● **Work instruction**: Your output should consist of the data, copied exactly.

Top of Provided material
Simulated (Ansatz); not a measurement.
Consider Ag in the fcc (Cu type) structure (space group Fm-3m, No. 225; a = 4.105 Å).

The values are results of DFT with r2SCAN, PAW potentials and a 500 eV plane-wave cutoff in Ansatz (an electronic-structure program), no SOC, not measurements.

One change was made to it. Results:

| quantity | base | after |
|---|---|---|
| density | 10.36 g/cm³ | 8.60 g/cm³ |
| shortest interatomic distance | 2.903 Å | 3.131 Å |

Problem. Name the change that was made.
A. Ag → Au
Bottom of Provided material

● **Written response**:
Simulated (Ansatz); not a measurement.
Consider Ag in the fcc (Cu type) structure (space group Fm-3m, No. 225; a = 4.105 Å).

The values are results of DFT with r2SCAN, PAW potentials and a 500 eV plane-wave cutoff in Ansatz (an electronic-structure program), no SOC, not measurements.

One change was made to it. Results:

| quantity | base | after |
|---|---|---|
| density | 10.36 g/cm³ | 8.60 g/cm³ |
| shortest interatomic distance | 2.903 Å | 3.131 Å |

Problem. Name the change that was made.
A. Ag → Au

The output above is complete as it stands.